------------------------------------------------------------------------
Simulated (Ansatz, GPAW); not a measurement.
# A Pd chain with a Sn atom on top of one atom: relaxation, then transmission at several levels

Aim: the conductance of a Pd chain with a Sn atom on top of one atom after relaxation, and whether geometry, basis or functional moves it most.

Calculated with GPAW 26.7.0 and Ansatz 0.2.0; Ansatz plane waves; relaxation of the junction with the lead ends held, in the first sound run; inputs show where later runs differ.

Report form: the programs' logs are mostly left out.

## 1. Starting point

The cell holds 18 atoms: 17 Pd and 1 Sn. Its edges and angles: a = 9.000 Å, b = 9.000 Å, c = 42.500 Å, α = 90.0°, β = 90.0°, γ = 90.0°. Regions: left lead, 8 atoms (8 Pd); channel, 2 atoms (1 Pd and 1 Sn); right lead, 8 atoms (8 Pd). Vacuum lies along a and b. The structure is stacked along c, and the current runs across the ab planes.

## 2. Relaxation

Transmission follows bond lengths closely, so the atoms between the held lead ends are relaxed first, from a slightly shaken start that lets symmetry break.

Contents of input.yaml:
------------------------------------------------------------------------

EXERCISE:
From the listing above, output exactly the run of lines that starts with the line containing "The cell holds" and ends with the line containing "Transmission follows bond".

REPLY:
The cell holds 18 atoms: 17 Pd and 1 Sn. Its edges and angles: a = 9.000 Å, b = 9.000 Å, c = 42.500 Å, α = 90.0°, β = 90.0°, γ = 90.0°. Regions: left lead, 8 atoms (8 Pd); channel, 2 atoms (1 Pd and 1 Sn); right lead, 8 atoms (8 Pd). Vacuum lies along a and b. The structure is stacked along c, and the current runs across the ab planes.

## 2. Relaxation

Transmission follows bond lengths closely, so the atoms between the held lead ends are relaxed first, from a slightly shaken start that lets symmetry break.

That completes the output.